▶ [Required action] All lines before the one containing "### 1. The starting structure", plus that line itself, are to be printed exactly as they appear below.

··········

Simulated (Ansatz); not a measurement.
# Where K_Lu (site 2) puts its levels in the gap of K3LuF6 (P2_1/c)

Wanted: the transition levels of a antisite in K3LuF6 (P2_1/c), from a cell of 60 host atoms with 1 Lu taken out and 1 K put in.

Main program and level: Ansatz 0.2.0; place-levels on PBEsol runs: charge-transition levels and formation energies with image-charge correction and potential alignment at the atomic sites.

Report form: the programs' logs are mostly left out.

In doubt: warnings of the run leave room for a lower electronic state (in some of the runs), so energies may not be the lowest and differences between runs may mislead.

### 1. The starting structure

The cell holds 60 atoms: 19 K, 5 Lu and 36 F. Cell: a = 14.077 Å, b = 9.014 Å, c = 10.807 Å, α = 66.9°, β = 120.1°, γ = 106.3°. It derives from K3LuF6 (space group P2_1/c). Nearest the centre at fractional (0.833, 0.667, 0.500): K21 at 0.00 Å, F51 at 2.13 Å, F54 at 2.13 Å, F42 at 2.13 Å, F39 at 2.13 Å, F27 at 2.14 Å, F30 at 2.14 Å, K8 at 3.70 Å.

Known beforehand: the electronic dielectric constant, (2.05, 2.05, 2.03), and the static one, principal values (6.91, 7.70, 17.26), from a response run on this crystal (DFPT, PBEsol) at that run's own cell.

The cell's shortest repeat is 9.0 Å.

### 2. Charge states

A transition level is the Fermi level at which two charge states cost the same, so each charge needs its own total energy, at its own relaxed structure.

··········

▶ [Written reply]
Simulated (Ansatz); not a measurement.
# Where K_Lu (site 2) puts its levels in the gap of K3LuF6 (P2_1/c)

Wanted: the transition levels of a antisite in K3LuF6 (P2_1/c), from a cell of 60 host atoms with 1 Lu taken out and 1 K put in.

Main program and level: Ansatz 0.2.0; place-levels on PBEsol runs: charge-transition levels and formation energies with image-charge correction and potential alignment at the atomic sites.

Report form: the programs' logs are mostly left out.

In doubt: warnings of the run leave room for a lower electronic state (in some of the runs), so energies may not be the lowest and differences between runs may mislead.

### 1. The starting structure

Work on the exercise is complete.